Data records>
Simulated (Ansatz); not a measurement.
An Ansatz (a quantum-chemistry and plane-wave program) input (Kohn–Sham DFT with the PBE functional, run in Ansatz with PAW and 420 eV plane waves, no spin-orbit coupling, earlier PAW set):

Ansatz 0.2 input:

Activity> An exact copy of every entry above is required.

Solution>
Simulated (Ansatz); not a measurement.
An Ansatz (a quantum-chemistry and plane-wave program) input (Kohn–Sham DFT with the PBE functional, run in Ansatz with PAW and 420 eV plane waves, no spin-orbit coupling, earlier PAW set):

Ansatz 0.2 input:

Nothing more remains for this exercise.